[[ Source data, beginning ]]

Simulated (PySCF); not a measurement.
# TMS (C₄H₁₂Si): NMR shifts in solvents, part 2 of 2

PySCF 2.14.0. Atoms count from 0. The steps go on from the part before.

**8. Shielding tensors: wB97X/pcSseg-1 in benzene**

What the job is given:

[[ Source data, end ]]

▸ **Activity**
Give an exact transcription of the data shown above.

▸ **Written answer**
Simulated (PySCF); not a measurement.
# TMS (C₄H₁₂Si): NMR shifts in solvents, part 2 of 2

PySCF 2.14.0. Atoms count from 0. The steps go on from the part before.

**8. Shielding tensors: wB97X/pcSseg-1 in benzene**

What the job is given:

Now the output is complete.